MATERIAL SUPPLIED
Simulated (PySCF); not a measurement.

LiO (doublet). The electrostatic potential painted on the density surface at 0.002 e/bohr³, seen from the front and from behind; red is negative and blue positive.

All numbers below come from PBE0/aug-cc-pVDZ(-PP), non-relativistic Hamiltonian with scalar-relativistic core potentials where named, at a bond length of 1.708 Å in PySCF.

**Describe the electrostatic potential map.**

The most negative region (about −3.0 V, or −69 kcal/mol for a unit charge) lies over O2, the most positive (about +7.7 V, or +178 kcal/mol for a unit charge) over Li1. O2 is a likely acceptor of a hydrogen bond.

ACTION ITEM
Your task for the entries above: copy exactly the span starting with the line with "LiO (doublet). The" and going on through the line with "electrostatic potential map.**", both lines included, and nothing else.

ANSWER SPACE
LiO (doublet). The electrostatic potential painted on the density surface at 0.002 e/bohr³, seen from the front and from behind; red is negative and blue positive.

All numbers below come from PBE0/aug-cc-pVDZ(-PP), non-relativistic Hamiltonian with scalar-relativistic core potentials where named, at a bond length of 1.708 Å in PySCF.

**Describe the electrostatic potential map.**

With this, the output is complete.